> _Given data_:
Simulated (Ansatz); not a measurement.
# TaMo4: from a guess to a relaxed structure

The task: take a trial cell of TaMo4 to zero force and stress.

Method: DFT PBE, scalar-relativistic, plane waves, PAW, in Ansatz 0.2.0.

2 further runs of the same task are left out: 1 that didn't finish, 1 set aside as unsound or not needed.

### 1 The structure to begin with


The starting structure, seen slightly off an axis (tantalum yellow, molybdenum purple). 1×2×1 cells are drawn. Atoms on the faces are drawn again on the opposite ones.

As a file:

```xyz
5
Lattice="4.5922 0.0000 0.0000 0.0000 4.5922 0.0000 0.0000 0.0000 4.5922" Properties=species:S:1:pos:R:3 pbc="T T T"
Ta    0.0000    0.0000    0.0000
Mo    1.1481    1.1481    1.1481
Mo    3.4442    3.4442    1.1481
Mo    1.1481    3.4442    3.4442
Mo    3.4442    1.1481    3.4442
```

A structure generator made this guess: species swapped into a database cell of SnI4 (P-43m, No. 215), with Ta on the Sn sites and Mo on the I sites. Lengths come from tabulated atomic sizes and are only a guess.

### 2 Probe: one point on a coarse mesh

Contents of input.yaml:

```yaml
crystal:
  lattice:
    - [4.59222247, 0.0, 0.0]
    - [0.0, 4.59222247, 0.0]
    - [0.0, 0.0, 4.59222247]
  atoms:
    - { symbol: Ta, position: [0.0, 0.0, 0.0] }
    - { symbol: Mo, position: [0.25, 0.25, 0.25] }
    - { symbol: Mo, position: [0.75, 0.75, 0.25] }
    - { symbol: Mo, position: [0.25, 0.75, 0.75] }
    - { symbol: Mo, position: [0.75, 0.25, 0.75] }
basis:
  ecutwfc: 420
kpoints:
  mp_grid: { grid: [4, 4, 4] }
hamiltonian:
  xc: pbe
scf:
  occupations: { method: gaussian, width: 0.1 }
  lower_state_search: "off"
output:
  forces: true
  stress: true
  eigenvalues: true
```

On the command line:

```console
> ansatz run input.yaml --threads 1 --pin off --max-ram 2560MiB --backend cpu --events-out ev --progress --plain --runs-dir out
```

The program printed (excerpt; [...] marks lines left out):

> _Task item_:
Beginning with the first line of the listing above, please write out every line exactly until you reach the line that contains "### 1 The structure to begin with", and include that one too.

> _Solution_:
Simulated (Ansatz); not a measurement.
# TaMo4: from a guess to a relaxed structure

The task: take a trial cell of TaMo4 to zero force and stress.

Method: DFT PBE, scalar-relativistic, plane waves, PAW, in Ansatz 0.2.0.

2 further runs of the same task are left out: 1 that didn't finish, 1 set aside as unsound or not needed.

### 1 The structure to begin with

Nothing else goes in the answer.